Please quote exactly the opening lines of the data, from the first line to the one where "## Step 1: Starting point" appears.

----- Input data -----

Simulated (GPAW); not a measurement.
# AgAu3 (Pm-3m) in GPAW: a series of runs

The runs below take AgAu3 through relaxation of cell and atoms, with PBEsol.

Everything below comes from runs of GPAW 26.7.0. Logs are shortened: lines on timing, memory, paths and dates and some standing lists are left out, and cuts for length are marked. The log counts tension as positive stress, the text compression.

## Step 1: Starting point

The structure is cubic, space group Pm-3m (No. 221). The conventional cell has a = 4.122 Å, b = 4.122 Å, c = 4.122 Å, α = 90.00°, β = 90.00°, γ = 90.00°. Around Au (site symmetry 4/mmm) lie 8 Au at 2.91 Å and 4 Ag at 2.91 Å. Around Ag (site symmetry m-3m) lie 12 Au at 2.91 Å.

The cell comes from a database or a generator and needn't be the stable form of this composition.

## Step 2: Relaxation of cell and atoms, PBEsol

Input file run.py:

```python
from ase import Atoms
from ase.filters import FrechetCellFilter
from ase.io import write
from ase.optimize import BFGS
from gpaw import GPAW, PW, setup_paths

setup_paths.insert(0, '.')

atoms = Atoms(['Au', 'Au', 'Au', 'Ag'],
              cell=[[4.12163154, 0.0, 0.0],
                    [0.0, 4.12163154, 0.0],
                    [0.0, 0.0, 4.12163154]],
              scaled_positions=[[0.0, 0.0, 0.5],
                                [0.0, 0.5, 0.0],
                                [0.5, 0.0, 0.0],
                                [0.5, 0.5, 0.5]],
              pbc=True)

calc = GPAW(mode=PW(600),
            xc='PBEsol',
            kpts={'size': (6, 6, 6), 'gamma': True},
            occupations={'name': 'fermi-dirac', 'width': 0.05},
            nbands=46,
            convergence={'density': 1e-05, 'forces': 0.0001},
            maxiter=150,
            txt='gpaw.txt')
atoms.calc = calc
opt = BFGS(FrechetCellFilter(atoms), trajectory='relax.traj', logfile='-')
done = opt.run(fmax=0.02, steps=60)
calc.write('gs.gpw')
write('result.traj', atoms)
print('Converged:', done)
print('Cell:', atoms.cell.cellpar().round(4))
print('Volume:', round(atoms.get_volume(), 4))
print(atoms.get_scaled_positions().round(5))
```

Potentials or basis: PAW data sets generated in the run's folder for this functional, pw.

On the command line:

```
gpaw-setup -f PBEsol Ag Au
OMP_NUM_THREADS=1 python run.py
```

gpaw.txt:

-----

- _Task solution_
Simulated (GPAW); not a measurement.
# AgAu3 (Pm-3m) in GPAW: a series of runs

The runs below take AgAu3 through relaxation of cell and atoms, with PBEsol.

Everything below comes from runs of GPAW 26.7.0. Logs are shortened: lines on timing, memory, paths and dates and some standing lists are left out, and cuts for length are marked. The log counts tension as positive stress, the text compression.

## Step 1: Starting point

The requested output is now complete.